Could you output all of the records below exactly as they appear?

BEGIN Dataset entries

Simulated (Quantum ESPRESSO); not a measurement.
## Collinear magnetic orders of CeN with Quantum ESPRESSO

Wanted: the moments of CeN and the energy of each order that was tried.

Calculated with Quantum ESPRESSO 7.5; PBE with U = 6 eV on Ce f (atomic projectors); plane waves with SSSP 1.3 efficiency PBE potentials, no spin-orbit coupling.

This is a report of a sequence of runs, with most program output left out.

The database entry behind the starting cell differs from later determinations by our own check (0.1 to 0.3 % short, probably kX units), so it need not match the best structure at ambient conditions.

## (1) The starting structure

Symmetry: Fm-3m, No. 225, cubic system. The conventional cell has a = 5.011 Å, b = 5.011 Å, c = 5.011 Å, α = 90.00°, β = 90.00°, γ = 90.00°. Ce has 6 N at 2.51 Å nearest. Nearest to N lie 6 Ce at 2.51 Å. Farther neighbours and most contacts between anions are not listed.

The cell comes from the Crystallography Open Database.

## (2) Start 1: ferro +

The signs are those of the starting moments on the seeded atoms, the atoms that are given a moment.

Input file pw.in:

END Dataset entries

§ **Worked solution**
Simulated (Quantum ESPRESSO); not a measurement.
## Collinear magnetic orders of CeN with Quantum ESPRESSO

Wanted: the moments of CeN and the energy of each order that was tried.

Calculated with Quantum ESPRESSO 7.5; PBE with U = 6 eV on Ce f (atomic projectors); plane waves with SSSP 1.3 efficiency PBE potentials, no spin-orbit coupling.

This is a report of a sequence of runs, with most program output left out.

The database entry behind the starting cell differs from later determinations by our own check (0.1 to 0.3 % short, probably kX units), so it need not match the best structure at ambient conditions.

## (1) The starting structure

Symmetry: Fm-3m, No. 225, cubic system. The conventional cell has a = 5.011 Å, b = 5.011 Å, c = 5.011 Å, α = 90.00°, β = 90.00°, γ = 90.00°. Ce has 6 N at 2.51 Å nearest. Nearest to N lie 6 Ce at 2.51 Å. Farther neighbours and most contacts between anions are not listed.

The cell comes from the Crystallography Open Database.

## (2) Start 1: ferro +

The signs are those of the starting moments on the seeded atoms, the atoms that are given a moment.

Input file pw.in:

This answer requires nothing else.